→ **Work task**: What you give must be exactly the lines of the material from the first through the line that contains "Ansatz is a plane-wave DFT program.", inclusive, and no others.

→ **Dataset excerpts**:
····················

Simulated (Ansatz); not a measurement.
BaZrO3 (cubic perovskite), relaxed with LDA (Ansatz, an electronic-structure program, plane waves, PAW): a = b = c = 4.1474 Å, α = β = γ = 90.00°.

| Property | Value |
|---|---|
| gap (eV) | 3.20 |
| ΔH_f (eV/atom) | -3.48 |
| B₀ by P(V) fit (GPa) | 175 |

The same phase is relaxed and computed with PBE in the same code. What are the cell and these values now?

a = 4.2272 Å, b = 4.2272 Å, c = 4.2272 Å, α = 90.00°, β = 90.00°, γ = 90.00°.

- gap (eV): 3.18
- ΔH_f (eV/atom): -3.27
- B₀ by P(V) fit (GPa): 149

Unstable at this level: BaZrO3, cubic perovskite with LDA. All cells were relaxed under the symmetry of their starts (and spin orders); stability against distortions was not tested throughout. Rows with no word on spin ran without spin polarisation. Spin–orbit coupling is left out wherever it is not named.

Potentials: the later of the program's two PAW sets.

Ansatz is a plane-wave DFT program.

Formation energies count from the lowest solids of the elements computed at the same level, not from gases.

····················

→ **Task output**:
Simulated (Ansatz); not a measurement.
BaZrO3 (cubic perovskite), relaxed with LDA (Ansatz, an electronic-structure program, plane waves, PAW): a = b = c = 4.1474 Å, α = β = γ = 90.00°.

| Property | Value |
|---|---|
| gap (eV) | 3.20 |
| ΔH_f (eV/atom) | -3.48 |
| B₀ by P(V) fit (GPa) | 175 |

The same phase is relaxed and computed with PBE in the same code. What are the cell and these values now?

a = 4.2272 Å, b = 4.2272 Å, c = 4.2272 Å, α = 90.00°, β = 90.00°, γ = 90.00°.

- gap (eV): 3.18
- ΔH_f (eV/atom): -3.27
- B₀ by P(V) fit (GPa): 149

Unstable at this level: BaZrO3, cubic perovskite with LDA. All cells were relaxed under the symmetry of their starts (and spin orders); stability against distortions was not tested throughout. Rows with no word on spin ran without spin polarisation. Spin–orbit coupling is left out wherever it is not named.

Potentials: the later of the program's two PAW sets.

Ansatz is a plane-wave DFT program.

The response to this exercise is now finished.